>>>>>

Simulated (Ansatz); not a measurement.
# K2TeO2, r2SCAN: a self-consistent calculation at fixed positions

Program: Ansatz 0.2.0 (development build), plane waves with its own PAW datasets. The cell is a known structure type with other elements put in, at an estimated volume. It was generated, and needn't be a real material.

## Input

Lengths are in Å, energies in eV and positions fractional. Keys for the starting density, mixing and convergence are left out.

<<<<<

# Required action
Write every entry out again exactly.

# Written reply
Simulated (Ansatz); not a measurement.
# K2TeO2, r2SCAN: a self-consistent calculation at fixed positions

Program: Ansatz 0.2.0 (development build), plane waves with its own PAW datasets. The cell is a known structure type with other elements put in, at an estimated volume. It was generated, and needn't be a real material.

## Input

Lengths are in Å, energies in eV and positions fractional. Keys for the starting density, mixing and convergence are left out.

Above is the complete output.